--

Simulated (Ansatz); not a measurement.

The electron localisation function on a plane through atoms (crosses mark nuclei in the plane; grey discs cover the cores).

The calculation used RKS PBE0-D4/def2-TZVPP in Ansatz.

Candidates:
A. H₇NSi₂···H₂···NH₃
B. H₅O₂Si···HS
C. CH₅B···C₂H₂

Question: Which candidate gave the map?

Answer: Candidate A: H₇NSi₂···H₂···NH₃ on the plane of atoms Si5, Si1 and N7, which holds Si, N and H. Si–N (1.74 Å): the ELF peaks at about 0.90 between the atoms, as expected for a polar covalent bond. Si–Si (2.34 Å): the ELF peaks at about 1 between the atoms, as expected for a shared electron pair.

--

• Exercise:
Write out every record verbatim.

• Task result:
Simulated (Ansatz); not a measurement.

The electron localisation function on a plane through atoms (crosses mark nuclei in the plane; grey discs cover the cores).

The calculation used RKS PBE0-D4/def2-TZVPP in Ansatz.

Candidates:
A. H₇NSi₂···H₂···NH₃
B. H₅O₂Si···HS
C. CH₅B···C₂H₂

Question: Which candidate gave the map?

Answer: Candidate A: H₇NSi₂···H₂···NH₃ on the plane of atoms Si5, Si1 and N7, which holds Si, N and H. Si–N (1.74 Å): the ELF peaks at about 0.90 between the atoms, as expected for a polar covalent bond. Si–Si (2.34 Å): the ELF peaks at about 1 between the atoms, as expected for a shared electron pair.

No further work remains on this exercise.